= Requirement =
Copy the lines exactly as they appear, starting with the first line of the records and ending with the line that contains "the run report?".

*** Opening Dataset entries ***

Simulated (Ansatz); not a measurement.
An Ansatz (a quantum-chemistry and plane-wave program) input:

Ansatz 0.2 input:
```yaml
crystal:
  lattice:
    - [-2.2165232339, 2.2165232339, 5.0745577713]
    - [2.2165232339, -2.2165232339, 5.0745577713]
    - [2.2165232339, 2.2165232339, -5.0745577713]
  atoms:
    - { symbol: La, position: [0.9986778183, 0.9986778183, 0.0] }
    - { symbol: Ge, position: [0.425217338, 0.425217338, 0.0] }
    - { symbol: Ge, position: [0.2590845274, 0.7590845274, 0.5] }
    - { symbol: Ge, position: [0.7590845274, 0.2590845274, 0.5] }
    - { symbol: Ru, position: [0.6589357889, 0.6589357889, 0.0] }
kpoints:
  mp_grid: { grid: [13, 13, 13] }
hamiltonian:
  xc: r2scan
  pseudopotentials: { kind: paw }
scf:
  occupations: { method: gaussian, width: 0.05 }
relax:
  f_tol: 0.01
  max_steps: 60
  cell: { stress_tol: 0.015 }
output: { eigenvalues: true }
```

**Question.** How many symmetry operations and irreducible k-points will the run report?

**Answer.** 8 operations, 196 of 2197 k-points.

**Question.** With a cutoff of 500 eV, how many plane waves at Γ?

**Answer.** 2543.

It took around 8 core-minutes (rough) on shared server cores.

*** Closing Dataset entries ***

= Response area =
Simulated (Ansatz); not a measurement.
An Ansatz (a quantum-chemistry and plane-wave program) input:

Ansatz 0.2 input:
```yaml
crystal:
  lattice:
    - [-2.2165232339, 2.2165232339, 5.0745577713]
    - [2.2165232339, -2.2165232339, 5.0745577713]
    - [2.2165232339, 2.2165232339, -5.0745577713]
  atoms:
    - { symbol: La, position: [0.9986778183, 0.9986778183, 0.0] }
    - { symbol: Ge, position: [0.425217338, 0.425217338, 0.0] }
    - { symbol: Ge, position: [0.2590845274, 0.7590845274, 0.5] }
    - { symbol: Ge, position: [0.7590845274, 0.2590845274, 0.5] }
    - { symbol: Ru, position: [0.6589357889, 0.6589357889, 0.0] }
kpoints:
  mp_grid: { grid: [13, 13, 13] }
hamiltonian:
  xc: r2scan
  pseudopotentials: { kind: paw }
scf:
  occupations: { method: gaussian, width: 0.05 }
relax:
  f_tol: 0.01
  max_steps: 60
  cell: { stress_tol: 0.015 }
output: { eigenvalues: true }
```

**Question.** How many symmetry operations and irreducible k-points will the run report?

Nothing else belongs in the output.